Exercise: Please repeat exactly the lines below from the one containing "LiF: element substitutions" down to the one containing "Each row replaces", both included, and nothing else.

Supplied information:
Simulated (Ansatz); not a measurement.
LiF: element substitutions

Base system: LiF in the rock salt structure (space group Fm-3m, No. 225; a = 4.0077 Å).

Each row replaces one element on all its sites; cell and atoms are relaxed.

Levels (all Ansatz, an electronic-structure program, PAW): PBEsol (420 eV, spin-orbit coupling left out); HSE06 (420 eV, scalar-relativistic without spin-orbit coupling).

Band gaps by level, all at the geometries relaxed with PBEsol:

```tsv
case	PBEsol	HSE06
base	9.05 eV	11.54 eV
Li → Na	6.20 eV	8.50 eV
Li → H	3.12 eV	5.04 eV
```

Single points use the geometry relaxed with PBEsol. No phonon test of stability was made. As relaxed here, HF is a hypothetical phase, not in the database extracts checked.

Task output:
LiF: element substitutions

Base system: LiF in the rock salt structure (space group Fm-3m, No. 225; a = 4.0077 Å).

Each row replaces one element on all its sites; cell and atoms are relaxed.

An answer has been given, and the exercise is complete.